| Work task |
Copy the full listing exactly.

| Given information |
--- START ---

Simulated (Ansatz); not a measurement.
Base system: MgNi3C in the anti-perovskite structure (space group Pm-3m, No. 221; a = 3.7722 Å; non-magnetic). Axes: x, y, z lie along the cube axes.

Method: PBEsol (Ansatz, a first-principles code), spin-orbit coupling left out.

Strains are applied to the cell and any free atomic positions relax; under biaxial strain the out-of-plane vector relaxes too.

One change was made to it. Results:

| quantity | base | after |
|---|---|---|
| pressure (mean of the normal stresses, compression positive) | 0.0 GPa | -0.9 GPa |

--- END ---

| Written solution |
Simulated (Ansatz); not a measurement.
Base system: MgNi3C in the anti-perovskite structure (space group Pm-3m, No. 221; a = 3.7722 Å; non-magnetic). Axes: x, y, z lie along the cube axes.

Method: PBEsol (Ansatz, a first-principles code), spin-orbit coupling left out.

Strains are applied to the cell and any free atomic positions relax; under biaxial strain the out-of-plane vector relaxes too.

One change was made to it. Results:

| quantity | base | after |
|---|---|---|
| pressure (mean of the normal stresses, compression positive) | 0.0 GPa | -0.9 GPa |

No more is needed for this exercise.